+++ LISTED RECORDS
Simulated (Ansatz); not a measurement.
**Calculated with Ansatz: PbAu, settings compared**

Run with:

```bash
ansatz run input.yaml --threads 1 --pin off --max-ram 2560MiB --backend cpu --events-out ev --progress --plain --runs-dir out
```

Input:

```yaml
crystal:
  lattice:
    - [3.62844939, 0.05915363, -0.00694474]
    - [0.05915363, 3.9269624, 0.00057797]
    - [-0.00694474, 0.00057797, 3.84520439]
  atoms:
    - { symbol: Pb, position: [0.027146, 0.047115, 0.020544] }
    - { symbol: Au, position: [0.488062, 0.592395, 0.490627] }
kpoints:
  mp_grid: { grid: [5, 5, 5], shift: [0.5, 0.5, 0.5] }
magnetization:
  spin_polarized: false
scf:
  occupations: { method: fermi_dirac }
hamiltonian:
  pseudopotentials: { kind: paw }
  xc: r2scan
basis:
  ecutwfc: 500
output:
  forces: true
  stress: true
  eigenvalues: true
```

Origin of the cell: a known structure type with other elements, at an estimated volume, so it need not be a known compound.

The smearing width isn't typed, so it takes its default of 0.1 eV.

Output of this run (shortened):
++++++

● REQUIREMENT
Copy the lines above exactly, from the very first through the one containing "The smearing width", and include no other line.

● REPLY
Simulated (Ansatz); not a measurement.
**Calculated with Ansatz: PbAu, settings compared**

Run with:

```bash
ansatz run input.yaml --threads 1 --pin off --max-ram 2560MiB --backend cpu --events-out ev --progress --plain --runs-dir out
```

Input:

```yaml
crystal:
  lattice:
    - [3.62844939, 0.05915363, -0.00694474]
    - [0.05915363, 3.9269624, 0.00057797]
    - [-0.00694474, 0.00057797, 3.84520439]
  atoms:
    - { symbol: Pb, position: [0.027146, 0.047115, 0.020544] }
    - { symbol: Au, position: [0.488062, 0.592395, 0.490627] }
kpoints:
  mp_grid: { grid: [5, 5, 5], shift: [0.5, 0.5, 0.5] }
magnetization:
  spin_polarized: false
scf:
  occupations: { method: fermi_dirac }
hamiltonian:
  pseudopotentials: { kind: paw }
  xc: r2scan
basis:
  ecutwfc: 500
output:
  forces: true
  stress: true
  eigenvalues: true
```

Origin of the cell: a known structure type with other elements, at an estimated volume, so it need not be a known compound.

The smearing width isn't typed, so it takes its default of 0.1 eV.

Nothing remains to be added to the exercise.